_DATA_:
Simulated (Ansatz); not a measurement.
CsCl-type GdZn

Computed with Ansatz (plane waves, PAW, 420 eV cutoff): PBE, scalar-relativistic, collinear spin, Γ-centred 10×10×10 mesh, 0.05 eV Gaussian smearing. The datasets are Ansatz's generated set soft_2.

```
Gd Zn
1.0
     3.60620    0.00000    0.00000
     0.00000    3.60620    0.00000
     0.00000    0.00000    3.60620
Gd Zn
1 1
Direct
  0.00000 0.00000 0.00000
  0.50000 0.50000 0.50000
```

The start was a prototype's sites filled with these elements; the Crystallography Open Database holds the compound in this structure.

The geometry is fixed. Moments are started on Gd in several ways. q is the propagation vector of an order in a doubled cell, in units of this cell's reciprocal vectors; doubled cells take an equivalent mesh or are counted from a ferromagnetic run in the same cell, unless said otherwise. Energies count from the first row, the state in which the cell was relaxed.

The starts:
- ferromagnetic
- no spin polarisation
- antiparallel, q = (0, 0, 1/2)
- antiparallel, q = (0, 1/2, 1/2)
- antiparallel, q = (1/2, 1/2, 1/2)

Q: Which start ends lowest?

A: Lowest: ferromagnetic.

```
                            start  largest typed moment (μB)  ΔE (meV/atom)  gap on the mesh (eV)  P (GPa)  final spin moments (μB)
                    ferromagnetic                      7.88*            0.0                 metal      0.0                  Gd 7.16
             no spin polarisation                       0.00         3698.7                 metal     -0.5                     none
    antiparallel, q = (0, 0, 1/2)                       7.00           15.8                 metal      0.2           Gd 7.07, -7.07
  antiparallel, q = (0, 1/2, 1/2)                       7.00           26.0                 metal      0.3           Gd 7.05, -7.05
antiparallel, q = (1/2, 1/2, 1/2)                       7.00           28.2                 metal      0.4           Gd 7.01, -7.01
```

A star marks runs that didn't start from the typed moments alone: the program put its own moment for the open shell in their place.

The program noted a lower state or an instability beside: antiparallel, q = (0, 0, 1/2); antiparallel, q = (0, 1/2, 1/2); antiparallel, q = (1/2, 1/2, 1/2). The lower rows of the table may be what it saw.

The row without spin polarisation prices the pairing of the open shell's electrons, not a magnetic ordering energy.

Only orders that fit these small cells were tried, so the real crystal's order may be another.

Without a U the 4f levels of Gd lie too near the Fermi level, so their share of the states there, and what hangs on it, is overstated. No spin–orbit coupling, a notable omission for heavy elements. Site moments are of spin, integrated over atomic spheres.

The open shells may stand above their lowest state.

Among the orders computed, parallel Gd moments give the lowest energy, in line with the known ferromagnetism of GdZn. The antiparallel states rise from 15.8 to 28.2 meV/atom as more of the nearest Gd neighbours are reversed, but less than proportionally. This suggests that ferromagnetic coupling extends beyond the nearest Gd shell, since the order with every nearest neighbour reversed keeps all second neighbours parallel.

_BRIEF_: Give back, unchanged, the run of lines in the listing above that begins at the line containing "A star marks" and ends at the line containing "The open shells", both included.

_SOLUTION_:
A star marks runs that didn't start from the typed moments alone: the program put its own moment for the open shell in their place.

The program noted a lower state or an instability beside: antiparallel, q = (0, 0, 1/2); antiparallel, q = (0, 1/2, 1/2); antiparallel, q = (1/2, 1/2, 1/2). The lower rows of the table may be what it saw.

The row without spin polarisation prices the pairing of the open shell's electrons, not a magnetic ordering energy.

Only orders that fit these small cells were tried, so the real crystal's order may be another.

Without a U the 4f levels of Gd lie too near the Fermi level, so their share of the states there, and what hangs on it, is overstated. No spin–orbit coupling, a notable omission for heavy elements. Site moments are of spin, integrated over atomic spheres.

The open shells may stand above their lowest state.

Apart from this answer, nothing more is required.